★ ★ ★ ★

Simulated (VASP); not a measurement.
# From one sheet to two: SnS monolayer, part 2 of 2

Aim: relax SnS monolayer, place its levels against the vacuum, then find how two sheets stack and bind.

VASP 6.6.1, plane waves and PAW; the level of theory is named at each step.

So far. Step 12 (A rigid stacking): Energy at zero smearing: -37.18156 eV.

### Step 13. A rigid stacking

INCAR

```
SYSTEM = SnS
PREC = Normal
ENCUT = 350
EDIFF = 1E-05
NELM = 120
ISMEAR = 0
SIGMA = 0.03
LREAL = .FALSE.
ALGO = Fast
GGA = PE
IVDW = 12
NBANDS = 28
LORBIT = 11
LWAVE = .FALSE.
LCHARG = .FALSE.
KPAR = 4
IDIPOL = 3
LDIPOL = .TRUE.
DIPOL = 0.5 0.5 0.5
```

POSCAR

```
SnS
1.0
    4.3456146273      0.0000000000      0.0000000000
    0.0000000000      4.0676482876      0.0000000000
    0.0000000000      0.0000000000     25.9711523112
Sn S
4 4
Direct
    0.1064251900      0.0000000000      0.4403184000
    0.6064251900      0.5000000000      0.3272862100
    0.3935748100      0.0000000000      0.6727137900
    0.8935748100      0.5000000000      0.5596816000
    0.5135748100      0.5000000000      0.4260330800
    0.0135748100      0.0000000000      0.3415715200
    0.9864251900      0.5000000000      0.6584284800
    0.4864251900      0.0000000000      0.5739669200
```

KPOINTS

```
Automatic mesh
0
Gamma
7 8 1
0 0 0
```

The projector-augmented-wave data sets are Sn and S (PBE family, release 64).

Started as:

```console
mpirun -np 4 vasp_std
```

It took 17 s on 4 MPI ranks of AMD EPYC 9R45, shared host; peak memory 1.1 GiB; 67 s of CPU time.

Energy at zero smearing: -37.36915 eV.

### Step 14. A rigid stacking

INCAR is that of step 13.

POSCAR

★ ★ ★ ★

All lines from the first line of the listing above through the line containing "INCAR is that of step 13." are to be retyped exactly. Leave out any other line.

Simulated (VASP); not a measurement.
# From one sheet to two: SnS monolayer, part 2 of 2

Aim: relax SnS monolayer, place its levels against the vacuum, then find how two sheets stack and bind.

VASP 6.6.1, plane waves and PAW; the level of theory is named at each step.

So far. Step 12 (A rigid stacking): Energy at zero smearing: -37.18156 eV.

### Step 13. A rigid stacking

INCAR

```
SYSTEM = SnS
PREC = Normal
ENCUT = 350
EDIFF = 1E-05
NELM = 120
ISMEAR = 0
SIGMA = 0.03
LREAL = .FALSE.
ALGO = Fast
GGA = PE
IVDW = 12
NBANDS = 28
LORBIT = 11
LWAVE = .FALSE.
LCHARG = .FALSE.
KPAR = 4
IDIPOL = 3
LDIPOL = .TRUE.
DIPOL = 0.5 0.5 0.5
```

POSCAR

```
SnS
1.0
    4.3456146273      0.0000000000      0.0000000000
    0.0000000000      4.0676482876      0.0000000000
    0.0000000000      0.0000000000     25.9711523112
Sn S
4 4
Direct
    0.1064251900      0.0000000000      0.4403184000
    0.6064251900      0.5000000000      0.3272862100
    0.3935748100      0.0000000000      0.6727137900
    0.8935748100      0.5000000000      0.5596816000
    0.5135748100      0.5000000000      0.4260330800
    0.0135748100      0.0000000000      0.3415715200
    0.9864251900      0.5000000000      0.6584284800
    0.4864251900      0.0000000000      0.5739669200
```

KPOINTS

```
Automatic mesh
0
Gamma
7 8 1
0 0 0
```

The projector-augmented-wave data sets are Sn and S (PBE family, release 64).

Started as:

```console
mpirun -np 4 vasp_std
```

It took 17 s on 4 MPI ranks of AMD EPYC 9R45, shared host; peak memory 1.1 GiB; 67 s of CPU time.

Energy at zero smearing: -37.36915 eV.

### Step 14. A rigid stacking

INCAR is that of step 13.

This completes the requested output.